**Work item**
Produce an exact copy of the first line of the data below and each line after it, please, up to and including the one with "3.06 D [CAM-B3LYP/aug-cc-pVTZ]".

:: Information given ::

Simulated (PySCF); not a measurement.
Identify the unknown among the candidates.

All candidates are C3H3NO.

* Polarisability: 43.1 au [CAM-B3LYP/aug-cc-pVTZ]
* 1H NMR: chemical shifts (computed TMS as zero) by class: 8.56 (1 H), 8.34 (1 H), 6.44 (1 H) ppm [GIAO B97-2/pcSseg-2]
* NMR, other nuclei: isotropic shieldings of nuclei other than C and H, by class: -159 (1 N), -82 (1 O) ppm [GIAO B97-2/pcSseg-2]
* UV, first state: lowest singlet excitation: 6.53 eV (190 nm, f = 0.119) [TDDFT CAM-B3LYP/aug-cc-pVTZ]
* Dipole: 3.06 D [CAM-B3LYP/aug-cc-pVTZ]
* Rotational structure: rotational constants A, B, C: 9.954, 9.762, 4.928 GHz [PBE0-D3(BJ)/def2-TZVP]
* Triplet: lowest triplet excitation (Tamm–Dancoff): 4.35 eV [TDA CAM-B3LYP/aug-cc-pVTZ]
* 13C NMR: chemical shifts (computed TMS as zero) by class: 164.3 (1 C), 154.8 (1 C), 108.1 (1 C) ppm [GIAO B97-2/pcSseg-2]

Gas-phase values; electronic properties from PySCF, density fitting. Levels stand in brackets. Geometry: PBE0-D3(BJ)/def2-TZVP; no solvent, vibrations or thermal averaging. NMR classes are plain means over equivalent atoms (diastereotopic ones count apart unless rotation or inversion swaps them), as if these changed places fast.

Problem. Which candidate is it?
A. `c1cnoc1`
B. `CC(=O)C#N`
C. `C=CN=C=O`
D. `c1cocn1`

:::

**Response**
Simulated (PySCF); not a measurement.
Identify the unknown among the candidates.

All candidates are C3H3NO.

* Polarisability: 43.1 au [CAM-B3LYP/aug-cc-pVTZ]
* 1H NMR: chemical shifts (computed TMS as zero) by class: 8.56 (1 H), 8.34 (1 H), 6.44 (1 H) ppm [GIAO B97-2/pcSseg-2]
* NMR, other nuclei: isotropic shieldings of nuclei other than C and H, by class: -159 (1 N), -82 (1 O) ppm [GIAO B97-2/pcSseg-2]
* UV, first state: lowest singlet excitation: 6.53 eV (190 nm, f = 0.119) [TDDFT CAM-B3LYP/aug-cc-pVTZ]
* Dipole: 3.06 D [CAM-B3LYP/aug-cc-pVTZ]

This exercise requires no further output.